• [Provided data]:
..........
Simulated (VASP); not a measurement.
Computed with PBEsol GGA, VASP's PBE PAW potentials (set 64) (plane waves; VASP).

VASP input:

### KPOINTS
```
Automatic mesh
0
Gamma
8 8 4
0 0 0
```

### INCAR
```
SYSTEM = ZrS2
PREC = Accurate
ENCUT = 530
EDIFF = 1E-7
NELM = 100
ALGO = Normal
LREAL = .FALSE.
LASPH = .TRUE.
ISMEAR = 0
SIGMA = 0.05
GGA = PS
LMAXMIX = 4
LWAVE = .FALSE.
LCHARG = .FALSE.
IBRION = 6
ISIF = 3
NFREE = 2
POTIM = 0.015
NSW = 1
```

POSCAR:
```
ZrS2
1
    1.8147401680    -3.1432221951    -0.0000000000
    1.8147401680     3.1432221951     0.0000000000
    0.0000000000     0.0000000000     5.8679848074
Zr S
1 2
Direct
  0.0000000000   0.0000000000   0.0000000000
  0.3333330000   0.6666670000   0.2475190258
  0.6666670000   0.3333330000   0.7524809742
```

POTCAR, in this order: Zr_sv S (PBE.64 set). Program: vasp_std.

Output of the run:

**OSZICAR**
..........

• [Required action]:
Output each entry precisely as given.

• [Exercise solution]:
Simulated (VASP); not a measurement.
Computed with PBEsol GGA, VASP's PBE PAW potentials (set 64) (plane waves; VASP).

VASP input:

### KPOINTS
```
Automatic mesh
0
Gamma
8 8 4
0 0 0
```

### INCAR
```
SYSTEM = ZrS2
PREC = Accurate
ENCUT = 530
EDIFF = 1E-7
NELM = 100
ALGO = Normal
LREAL = .FALSE.
LASPH = .TRUE.
ISMEAR = 0
SIGMA = 0.05
GGA = PS
LMAXMIX = 4
LWAVE = .FALSE.
LCHARG = .FALSE.
IBRION = 6
ISIF = 3
NFREE = 2
POTIM = 0.015
NSW = 1
```

POSCAR:
```
ZrS2
1
    1.8147401680    -3.1432221951    -0.0000000000
    1.8147401680     3.1432221951     0.0000000000
    0.0000000000     0.0000000000     5.8679848074
Zr S
1 2
Direct
  0.0000000000   0.0000000000   0.0000000000
  0.3333330000   0.6666670000   0.2475190258
  0.6666670000   0.3333330000   0.7524809742
```

POTCAR, in this order: Zr_sv S (PBE.64 set). Program: vasp_std.

Output of the run:

**OSZICAR**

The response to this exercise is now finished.